_ _ _ _ _ _ _

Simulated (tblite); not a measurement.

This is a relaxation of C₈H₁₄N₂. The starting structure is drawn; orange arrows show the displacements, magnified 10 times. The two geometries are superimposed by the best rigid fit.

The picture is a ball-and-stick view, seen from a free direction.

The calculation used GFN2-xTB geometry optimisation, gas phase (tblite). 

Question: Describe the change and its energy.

_ _ _ _ _ _ _

TASK ITEM
Each record above should be returned exactly as it appears.

TASK ANSWER
Simulated (tblite); not a measurement.

This is a relaxation of C₈H₁₄N₂. The starting structure is drawn; orange arrows show the displacements, magnified 10 times. The two geometries are superimposed by the best rigid fit.

The picture is a ball-and-stick view, seen from a free direction.

The calculation used GFN2-xTB geometry optimisation, gas phase (tblite). 

Question: Describe the change and its energy.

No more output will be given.